● **Listed records**:
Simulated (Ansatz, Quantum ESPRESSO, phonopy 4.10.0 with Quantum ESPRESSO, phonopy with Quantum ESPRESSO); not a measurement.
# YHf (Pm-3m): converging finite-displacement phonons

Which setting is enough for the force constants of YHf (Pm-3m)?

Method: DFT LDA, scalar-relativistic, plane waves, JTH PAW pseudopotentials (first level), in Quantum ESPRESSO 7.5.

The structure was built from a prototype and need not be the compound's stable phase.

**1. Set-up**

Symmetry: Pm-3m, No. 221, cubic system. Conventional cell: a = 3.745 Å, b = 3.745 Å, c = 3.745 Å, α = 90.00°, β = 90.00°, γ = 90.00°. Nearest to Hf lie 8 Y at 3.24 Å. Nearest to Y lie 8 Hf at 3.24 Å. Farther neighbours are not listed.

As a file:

● **Assignment**: The answer should consist solely of the lines from the first line above through the one with "Symmetry: Pm-3m, No.", both included, repeated exactly.

● **Exercise response**:
Simulated (Ansatz, Quantum ESPRESSO, phonopy 4.10.0 with Quantum ESPRESSO, phonopy with Quantum ESPRESSO); not a measurement.
# YHf (Pm-3m): converging finite-displacement phonons

Which setting is enough for the force constants of YHf (Pm-3m)?

Method: DFT LDA, scalar-relativistic, plane waves, JTH PAW pseudopotentials (first level), in Quantum ESPRESSO 7.5.

The structure was built from a prototype and need not be the compound's stable phase.

**1. Set-up**

Symmetry: Pm-3m, No. 221, cubic system. Conventional cell: a = 3.745 Å, b = 3.745 Å, c = 3.745 Å, α = 90.00°, β = 90.00°, γ = 90.00°. Nearest to Hf lie 8 Y at 3.24 Å. Nearest to Y lie 8 Hf at 3.24 Å. Farther neighbours are not listed.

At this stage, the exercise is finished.